Brief – Give every line of the records exactly, please, from the first up to and including the one containing "The plot shows".

Data records –
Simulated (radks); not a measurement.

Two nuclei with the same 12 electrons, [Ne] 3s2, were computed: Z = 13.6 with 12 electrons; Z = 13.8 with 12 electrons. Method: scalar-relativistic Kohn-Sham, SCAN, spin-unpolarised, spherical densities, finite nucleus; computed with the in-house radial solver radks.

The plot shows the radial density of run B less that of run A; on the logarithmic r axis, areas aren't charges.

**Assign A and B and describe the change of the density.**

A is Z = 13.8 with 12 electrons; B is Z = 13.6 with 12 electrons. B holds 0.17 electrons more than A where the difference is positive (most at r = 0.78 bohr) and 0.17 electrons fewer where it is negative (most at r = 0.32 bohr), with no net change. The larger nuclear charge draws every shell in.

Your solution –
Simulated (radks); not a measurement.

Two nuclei with the same 12 electrons, [Ne] 3s2, were computed: Z = 13.6 with 12 electrons; Z = 13.8 with 12 electrons. Method: scalar-relativistic Kohn-Sham, SCAN, spin-unpolarised, spherical densities, finite nucleus; computed with the in-house radial solver radks.

The plot shows the radial density of run B less that of run A; on the logarithmic r axis, areas aren't charges.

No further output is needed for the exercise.